──────
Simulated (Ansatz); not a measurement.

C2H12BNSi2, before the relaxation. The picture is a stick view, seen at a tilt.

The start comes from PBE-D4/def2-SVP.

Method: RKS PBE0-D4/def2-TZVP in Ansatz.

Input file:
──────

[Brief] Only the lines from the beginning of the entries through the line bearing "Method: RKS PBE0-D4/def2-TZVP in Ansatz." should be returned, each exactly as written.

[Task response]
Simulated (Ansatz); not a measurement.

C2H12BNSi2, before the relaxation. The picture is a stick view, seen at a tilt.

The start comes from PBE-D4/def2-SVP.

Method: RKS PBE0-D4/def2-TZVP in Ansatz.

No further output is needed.